Activity: Please return the whole listing word for word.

++++++++++

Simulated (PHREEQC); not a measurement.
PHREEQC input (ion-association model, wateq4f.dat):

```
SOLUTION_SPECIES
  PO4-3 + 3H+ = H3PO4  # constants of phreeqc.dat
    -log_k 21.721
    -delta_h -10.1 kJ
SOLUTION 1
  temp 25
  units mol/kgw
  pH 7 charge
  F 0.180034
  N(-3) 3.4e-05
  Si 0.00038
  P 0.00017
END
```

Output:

++++++++++

Exercise result:
Simulated (PHREEQC); not a measurement.
PHREEQC input (ion-association model, wateq4f.dat):

```
SOLUTION_SPECIES
  PO4-3 + 3H+ = H3PO4  # constants of phreeqc.dat
    -log_k 21.721
    -delta_h -10.1 kJ
SOLUTION 1
  temp 25
  units mol/kgw
  pH 7 charge
  F 0.180034
  N(-3) 3.4e-05
  Si 0.00038
  P 0.00017
END
```

Output:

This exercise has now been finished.